===== Data under study

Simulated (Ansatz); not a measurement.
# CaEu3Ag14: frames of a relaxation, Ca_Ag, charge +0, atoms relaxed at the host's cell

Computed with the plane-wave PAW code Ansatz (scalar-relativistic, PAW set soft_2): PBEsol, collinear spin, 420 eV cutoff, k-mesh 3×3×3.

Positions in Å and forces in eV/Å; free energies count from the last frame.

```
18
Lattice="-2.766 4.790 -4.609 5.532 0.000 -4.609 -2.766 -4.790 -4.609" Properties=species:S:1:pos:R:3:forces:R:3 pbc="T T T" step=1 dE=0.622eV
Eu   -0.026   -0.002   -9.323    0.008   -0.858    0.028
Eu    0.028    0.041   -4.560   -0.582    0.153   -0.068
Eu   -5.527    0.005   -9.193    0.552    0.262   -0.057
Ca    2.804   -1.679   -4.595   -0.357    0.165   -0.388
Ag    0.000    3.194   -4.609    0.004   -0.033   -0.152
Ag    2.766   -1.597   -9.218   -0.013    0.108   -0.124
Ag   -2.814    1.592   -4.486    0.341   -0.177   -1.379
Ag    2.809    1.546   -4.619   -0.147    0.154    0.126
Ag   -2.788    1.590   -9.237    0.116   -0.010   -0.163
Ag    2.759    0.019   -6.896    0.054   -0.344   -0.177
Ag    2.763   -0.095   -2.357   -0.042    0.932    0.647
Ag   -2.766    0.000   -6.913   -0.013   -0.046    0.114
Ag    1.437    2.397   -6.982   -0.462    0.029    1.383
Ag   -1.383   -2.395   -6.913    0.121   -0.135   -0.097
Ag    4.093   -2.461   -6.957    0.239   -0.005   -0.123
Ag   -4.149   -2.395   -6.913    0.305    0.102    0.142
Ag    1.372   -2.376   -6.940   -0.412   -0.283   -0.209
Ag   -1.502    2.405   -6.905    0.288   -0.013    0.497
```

==========

→ **Task item**:
Word for word, restate the entries from the first line to the line that has "Computed with the", both included, and nothing else.

→ **Exercise response**:
Simulated (Ansatz); not a measurement.
# CaEu3Ag14: frames of a relaxation, Ca_Ag, charge +0, atoms relaxed at the host's cell

Computed with the plane-wave PAW code Ansatz (scalar-relativistic, PAW set soft_2): PBEsol, collinear spin, 420 eV cutoff, k-mesh 3×3×3.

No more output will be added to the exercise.